__SUPPLIED DATA__:
==*==
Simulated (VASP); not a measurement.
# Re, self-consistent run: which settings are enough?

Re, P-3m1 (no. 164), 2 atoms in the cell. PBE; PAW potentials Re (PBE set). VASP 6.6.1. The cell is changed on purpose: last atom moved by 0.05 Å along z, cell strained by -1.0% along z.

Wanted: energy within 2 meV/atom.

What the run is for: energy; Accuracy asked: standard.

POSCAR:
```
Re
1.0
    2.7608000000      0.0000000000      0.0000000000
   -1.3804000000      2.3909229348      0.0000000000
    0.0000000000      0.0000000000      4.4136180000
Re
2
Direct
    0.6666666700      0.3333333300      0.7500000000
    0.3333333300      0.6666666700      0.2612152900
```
==*==

__WORK REQUEST__: Transcribe, in full, each record that appears above.

__WRITTEN SOLUTION__:
Simulated (VASP); not a measurement.
# Re, self-consistent run: which settings are enough?

Re, P-3m1 (no. 164), 2 atoms in the cell. PBE; PAW potentials Re (PBE set). VASP 6.6.1. The cell is changed on purpose: last atom moved by 0.05 Å along z, cell strained by -1.0% along z.

Wanted: energy within 2 meV/atom.

What the run is for: energy; Accuracy asked: standard.

POSCAR:
```
Re
1.0
    2.7608000000      0.0000000000      0.0000000000
   -1.3804000000      2.3909229348      0.0000000000
    0.0000000000      0.0000000000      4.4136180000
Re
2
Direct
    0.6666666700      0.3333333300      0.7500000000
    0.3333333300      0.6666666700      0.2612152900
```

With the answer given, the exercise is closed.